Dataset content —
++++++++++++++++++++

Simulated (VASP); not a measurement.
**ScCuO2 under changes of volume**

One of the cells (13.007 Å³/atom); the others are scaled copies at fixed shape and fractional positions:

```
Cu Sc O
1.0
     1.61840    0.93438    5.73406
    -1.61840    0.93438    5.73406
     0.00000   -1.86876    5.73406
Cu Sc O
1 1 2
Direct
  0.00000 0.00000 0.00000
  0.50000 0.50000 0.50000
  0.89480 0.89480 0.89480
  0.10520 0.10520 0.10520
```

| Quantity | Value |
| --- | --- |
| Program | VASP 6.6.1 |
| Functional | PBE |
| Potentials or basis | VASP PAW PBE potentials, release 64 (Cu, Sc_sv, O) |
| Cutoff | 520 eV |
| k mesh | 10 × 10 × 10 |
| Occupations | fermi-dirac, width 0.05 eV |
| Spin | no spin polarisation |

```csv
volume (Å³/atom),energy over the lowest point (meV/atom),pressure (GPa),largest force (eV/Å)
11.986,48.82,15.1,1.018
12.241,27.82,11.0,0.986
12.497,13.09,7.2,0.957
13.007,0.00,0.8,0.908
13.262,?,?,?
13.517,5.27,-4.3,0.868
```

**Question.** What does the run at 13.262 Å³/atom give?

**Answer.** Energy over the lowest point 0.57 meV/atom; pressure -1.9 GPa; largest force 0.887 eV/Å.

++++++++++++++++++++

Assigned task — Reproduce exactly, and only, the part of the listing above that begins at the line with "10 × 10 × 10 |" and goes on through the line with "13.262 Å³/atom give?".

Problem solution —
| k mesh | 10 × 10 × 10 |
| Occupations | fermi-dirac, width 0.05 eV |
| Spin | no spin polarisation |

```csv
volume (Å³/atom),energy over the lowest point (meV/atom),pressure (GPa),largest force (eV/Å)
11.986,48.82,15.1,1.018
12.241,27.82,11.0,0.986
12.497,13.09,7.2,0.957
13.007,0.00,0.8,0.908
13.262,?,?,?
13.517,5.27,-4.3,0.868
```

**Question.** What does the run at 13.262 Å³/atom give?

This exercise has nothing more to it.